*Information shown*
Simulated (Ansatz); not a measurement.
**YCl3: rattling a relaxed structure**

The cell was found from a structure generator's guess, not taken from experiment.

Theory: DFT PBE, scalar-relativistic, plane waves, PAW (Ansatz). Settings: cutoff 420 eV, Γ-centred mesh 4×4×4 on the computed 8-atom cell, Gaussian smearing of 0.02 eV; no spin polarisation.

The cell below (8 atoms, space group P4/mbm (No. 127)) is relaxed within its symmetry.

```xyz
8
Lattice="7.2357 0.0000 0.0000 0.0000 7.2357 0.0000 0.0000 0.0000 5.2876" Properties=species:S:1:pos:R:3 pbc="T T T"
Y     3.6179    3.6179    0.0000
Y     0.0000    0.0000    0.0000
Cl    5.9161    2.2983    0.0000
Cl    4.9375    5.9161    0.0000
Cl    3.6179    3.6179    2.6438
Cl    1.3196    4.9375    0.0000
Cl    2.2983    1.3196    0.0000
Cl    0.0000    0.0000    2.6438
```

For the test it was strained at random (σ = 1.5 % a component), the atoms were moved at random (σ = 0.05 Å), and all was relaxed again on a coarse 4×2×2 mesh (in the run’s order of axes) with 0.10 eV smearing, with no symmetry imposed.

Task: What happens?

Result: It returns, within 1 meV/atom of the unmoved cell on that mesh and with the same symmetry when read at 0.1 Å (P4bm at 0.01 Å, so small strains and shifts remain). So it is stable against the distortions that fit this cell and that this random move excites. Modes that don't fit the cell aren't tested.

*Required action*
Your output is to be the lines of the listing, exact and complete, starting at the first and ending with the line that contains "Task: What happens?".

*Worked solution*
Simulated (Ansatz); not a measurement.
**YCl3: rattling a relaxed structure**

The cell was found from a structure generator's guess, not taken from experiment.

Theory: DFT PBE, scalar-relativistic, plane waves, PAW (Ansatz). Settings: cutoff 420 eV, Γ-centred mesh 4×4×4 on the computed 8-atom cell, Gaussian smearing of 0.02 eV; no spin polarisation.

The cell below (8 atoms, space group P4/mbm (No. 127)) is relaxed within its symmetry.

```xyz
8
Lattice="7.2357 0.0000 0.0000 0.0000 7.2357 0.0000 0.0000 0.0000 5.2876" Properties=species:S:1:pos:R:3 pbc="T T T"
Y     3.6179    3.6179    0.0000
Y     0.0000    0.0000    0.0000
Cl    5.9161    2.2983    0.0000
Cl    4.9375    5.9161    0.0000
Cl    3.6179    3.6179    2.6438
Cl    1.3196    4.9375    0.0000
Cl    2.2983    1.3196    0.0000
Cl    0.0000    0.0000    2.6438
```

For the test it was strained at random (σ = 1.5 % a component), the atoms were moved at random (σ = 0.05 Å), and all was relaxed again on a coarse 4×2×2 mesh (in the run’s order of axes) with 0.10 eV smearing, with no symmetry imposed.

Task: What happens?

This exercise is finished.